--------------------

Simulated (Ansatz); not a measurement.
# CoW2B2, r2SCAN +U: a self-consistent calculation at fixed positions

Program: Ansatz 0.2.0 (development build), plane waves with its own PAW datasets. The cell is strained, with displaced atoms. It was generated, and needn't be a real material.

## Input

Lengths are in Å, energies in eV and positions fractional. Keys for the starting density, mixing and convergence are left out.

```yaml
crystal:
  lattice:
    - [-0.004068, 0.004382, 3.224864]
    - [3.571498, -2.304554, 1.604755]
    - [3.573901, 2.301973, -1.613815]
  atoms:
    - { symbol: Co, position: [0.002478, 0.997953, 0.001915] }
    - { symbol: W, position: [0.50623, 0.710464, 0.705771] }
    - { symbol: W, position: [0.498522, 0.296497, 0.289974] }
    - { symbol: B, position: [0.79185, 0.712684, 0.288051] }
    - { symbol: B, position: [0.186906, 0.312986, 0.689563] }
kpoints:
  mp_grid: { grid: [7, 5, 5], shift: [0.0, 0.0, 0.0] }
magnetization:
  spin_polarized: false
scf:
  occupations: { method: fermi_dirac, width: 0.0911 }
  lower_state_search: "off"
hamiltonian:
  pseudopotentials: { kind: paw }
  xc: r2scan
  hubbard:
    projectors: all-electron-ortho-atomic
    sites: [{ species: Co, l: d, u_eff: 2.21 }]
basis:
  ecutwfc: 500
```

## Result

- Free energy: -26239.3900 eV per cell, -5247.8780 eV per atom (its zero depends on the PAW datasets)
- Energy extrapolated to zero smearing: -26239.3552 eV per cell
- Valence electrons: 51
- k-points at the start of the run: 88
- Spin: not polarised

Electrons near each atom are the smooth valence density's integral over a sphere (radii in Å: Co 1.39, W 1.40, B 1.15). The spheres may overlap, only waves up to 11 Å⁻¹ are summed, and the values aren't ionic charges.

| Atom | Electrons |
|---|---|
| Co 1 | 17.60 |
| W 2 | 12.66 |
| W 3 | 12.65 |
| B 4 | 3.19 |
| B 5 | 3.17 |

--------------------

#### Activity:
From the records above, repeat exactly the lines from the one with "1 | 17.60 |" through the one with "B 4 | 3.19 |", both included.

#### Exercise answer:
| Co 1 | 17.60 |
| W 2 | 12.66 |
| W 3 | 12.65 |
| B 4 | 3.19 |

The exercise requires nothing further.